Stored data:
Content starts

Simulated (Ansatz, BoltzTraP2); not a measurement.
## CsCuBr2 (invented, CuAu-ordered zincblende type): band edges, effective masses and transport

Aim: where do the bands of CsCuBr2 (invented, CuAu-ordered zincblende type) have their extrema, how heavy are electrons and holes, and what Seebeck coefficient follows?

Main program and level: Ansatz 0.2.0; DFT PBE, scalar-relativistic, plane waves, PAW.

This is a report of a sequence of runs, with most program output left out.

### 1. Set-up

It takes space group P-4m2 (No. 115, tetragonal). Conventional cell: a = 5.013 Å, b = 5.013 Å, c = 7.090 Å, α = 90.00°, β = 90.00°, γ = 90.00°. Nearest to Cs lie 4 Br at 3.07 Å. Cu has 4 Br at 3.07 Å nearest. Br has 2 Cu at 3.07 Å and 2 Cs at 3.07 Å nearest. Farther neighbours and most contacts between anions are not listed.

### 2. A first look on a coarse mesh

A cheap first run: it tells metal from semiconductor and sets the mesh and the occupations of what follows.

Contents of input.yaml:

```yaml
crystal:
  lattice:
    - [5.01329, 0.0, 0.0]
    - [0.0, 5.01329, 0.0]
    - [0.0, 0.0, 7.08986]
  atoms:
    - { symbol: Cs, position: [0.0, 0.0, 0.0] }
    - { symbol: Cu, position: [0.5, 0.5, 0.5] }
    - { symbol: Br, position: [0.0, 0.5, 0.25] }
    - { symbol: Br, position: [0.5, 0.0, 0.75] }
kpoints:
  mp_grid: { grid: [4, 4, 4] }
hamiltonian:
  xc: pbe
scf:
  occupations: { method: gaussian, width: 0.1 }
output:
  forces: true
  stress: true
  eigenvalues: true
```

Content ends

Work instruction:
Until the last line is reached, keep transcribing the data exactly.

Expected answer:
Simulated (Ansatz, BoltzTraP2); not a measurement.
## CsCuBr2 (invented, CuAu-ordered zincblende type): band edges, effective masses and transport

Aim: where do the bands of CsCuBr2 (invented, CuAu-ordered zincblende type) have their extrema, how heavy are electrons and holes, and what Seebeck coefficient follows?

Main program and level: Ansatz 0.2.0; DFT PBE, scalar-relativistic, plane waves, PAW.

This is a report of a sequence of runs, with most program output left out.

### 1. Set-up

It takes space group P-4m2 (No. 115, tetragonal). Conventional cell: a = 5.013 Å, b = 5.013 Å, c = 7.090 Å, α = 90.00°, β = 90.00°, γ = 90.00°. Nearest to Cs lie 4 Br at 3.07 Å. Cu has 4 Br at 3.07 Å nearest. Br has 2 Cu at 3.07 Å and 2 Cs at 3.07 Å nearest. Farther neighbours and most contacts between anions are not listed.

### 2. A first look on a coarse mesh

A cheap first run: it tells metal from semiconductor and sets the mesh and the occupations of what follows.

Contents of input.yaml:

```yaml
crystal:
  lattice:
    - [5.01329, 0.0, 0.0]
    - [0.0, 5.01329, 0.0]
    - [0.0, 0.0, 7.08986]
  atoms:
    - { symbol: Cs, position: [0.0, 0.0, 0.0] }
    - { symbol: Cu, position: [0.5, 0.5, 0.5] }
    - { symbol: Br, position: [0.0, 0.5, 0.25] }
    - { symbol: Br, position: [0.5, 0.0, 0.75] }
kpoints:
  mp_grid: { grid: [4, 4, 4] }
hamiltonian:
  xc: pbe
scf:
  occupations: { method: gaussian, width: 0.1 }
output:
  forces: true
  stress: true
  eigenvalues: true
```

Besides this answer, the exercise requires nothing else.